The data section start

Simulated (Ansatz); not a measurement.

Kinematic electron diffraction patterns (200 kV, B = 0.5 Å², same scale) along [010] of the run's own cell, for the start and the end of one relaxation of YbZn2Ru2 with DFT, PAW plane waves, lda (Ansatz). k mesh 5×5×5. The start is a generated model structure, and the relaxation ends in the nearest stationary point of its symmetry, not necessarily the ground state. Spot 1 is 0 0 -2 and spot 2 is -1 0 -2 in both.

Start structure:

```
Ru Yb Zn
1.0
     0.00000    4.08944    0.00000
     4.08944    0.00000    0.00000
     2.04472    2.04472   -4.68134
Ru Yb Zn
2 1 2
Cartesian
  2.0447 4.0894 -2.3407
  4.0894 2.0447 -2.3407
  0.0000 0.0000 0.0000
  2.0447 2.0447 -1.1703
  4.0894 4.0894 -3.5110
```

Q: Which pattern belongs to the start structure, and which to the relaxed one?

The data section end

**Work task:** Print out every entry, keeping each one exact.

**Worked solution:**
Simulated (Ansatz); not a measurement.

Kinematic electron diffraction patterns (200 kV, B = 0.5 Å², same scale) along [010] of the run's own cell, for the start and the end of one relaxation of YbZn2Ru2 with DFT, PAW plane waves, lda (Ansatz). k mesh 5×5×5. The start is a generated model structure, and the relaxation ends in the nearest stationary point of its symmetry, not necessarily the ground state. Spot 1 is 0 0 -2 and spot 2 is -1 0 -2 in both.

Start structure:

```
Ru Yb Zn
1.0
     0.00000    4.08944    0.00000
     4.08944    0.00000    0.00000
     2.04472    2.04472   -4.68134
Ru Yb Zn
2 1 2
Cartesian
  2.0447 4.0894 -2.3407
  4.0894 2.0447 -2.3407
  0.0000 0.0000 0.0000
  2.0447 2.0447 -1.1703
  4.0894 4.0894 -3.5110
```

Q: Which pattern belongs to the start structure, and which to the relaxed one?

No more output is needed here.